*** Given records Section Begins ***
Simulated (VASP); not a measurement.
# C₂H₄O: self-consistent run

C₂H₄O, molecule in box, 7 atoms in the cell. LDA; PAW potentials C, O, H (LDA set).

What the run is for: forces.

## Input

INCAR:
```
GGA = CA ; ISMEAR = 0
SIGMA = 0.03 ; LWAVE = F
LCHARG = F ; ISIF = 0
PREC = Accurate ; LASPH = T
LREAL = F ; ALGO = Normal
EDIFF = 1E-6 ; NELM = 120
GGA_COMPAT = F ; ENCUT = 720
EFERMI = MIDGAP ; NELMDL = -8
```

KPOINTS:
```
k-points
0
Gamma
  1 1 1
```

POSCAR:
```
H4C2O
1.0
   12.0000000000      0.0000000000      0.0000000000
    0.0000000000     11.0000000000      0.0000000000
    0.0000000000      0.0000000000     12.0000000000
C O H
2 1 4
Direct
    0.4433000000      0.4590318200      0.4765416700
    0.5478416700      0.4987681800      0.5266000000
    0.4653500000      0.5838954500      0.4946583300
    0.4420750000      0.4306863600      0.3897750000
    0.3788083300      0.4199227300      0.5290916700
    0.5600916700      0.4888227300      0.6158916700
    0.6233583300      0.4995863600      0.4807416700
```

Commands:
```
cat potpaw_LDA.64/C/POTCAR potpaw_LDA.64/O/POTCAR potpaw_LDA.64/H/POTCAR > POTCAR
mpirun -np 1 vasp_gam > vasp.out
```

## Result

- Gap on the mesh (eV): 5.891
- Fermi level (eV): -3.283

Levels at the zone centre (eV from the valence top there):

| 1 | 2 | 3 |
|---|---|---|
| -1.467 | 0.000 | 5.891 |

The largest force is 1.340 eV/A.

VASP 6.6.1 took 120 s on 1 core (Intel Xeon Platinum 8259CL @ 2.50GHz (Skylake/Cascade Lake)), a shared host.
*** Given records Section Ends ***

Assigned task: Within the material above, output exactly the lines from the one with "# C₂H₄O: self-consistent run" through the one with "The largest force is 1.340 eV/A.", end lines included, and nothing besides.

Response:
# C₂H₄O: self-consistent run

C₂H₄O, molecule in box, 7 atoms in the cell. LDA; PAW potentials C, O, H (LDA set).

What the run is for: forces.

## Input

INCAR:
```
GGA = CA ; ISMEAR = 0
SIGMA = 0.03 ; LWAVE = F
LCHARG = F ; ISIF = 0
PREC = Accurate ; LASPH = T
LREAL = F ; ALGO = Normal
EDIFF = 1E-6 ; NELM = 120
GGA_COMPAT = F ; ENCUT = 720
EFERMI = MIDGAP ; NELMDL = -8
```

KPOINTS:
```
k-points
0
Gamma
  1 1 1
```

POSCAR:
```
H4C2O
1.0
   12.0000000000      0.0000000000      0.0000000000
    0.0000000000     11.0000000000      0.0000000000
    0.0000000000      0.0000000000     12.0000000000
C O H
2 1 4
Direct
    0.4433000000      0.4590318200      0.4765416700
    0.5478416700      0.4987681800      0.5266000000
    0.4653500000      0.5838954500      0.4946583300
    0.4420750000      0.4306863600      0.3897750000
    0.3788083300      0.4199227300      0.5290916700
    0.5600916700      0.4888227300      0.6158916700
    0.6233583300      0.4995863600      0.4807416700
```

Commands:
```
cat potpaw_LDA.64/C/POTCAR potpaw_LDA.64/O/POTCAR potpaw_LDA.64/H/POTCAR > POTCAR
mpirun -np 1 vasp_gam > vasp.out
```

## Result

- Gap on the mesh (eV): 5.891
- Fermi level (eV): -3.283

Levels at the zone centre (eV from the valence top there):

| 1 | 2 | 3 |
|---|---|---|
| -1.467 | 0.000 | 5.891 |

The largest force is 1.340 eV/A.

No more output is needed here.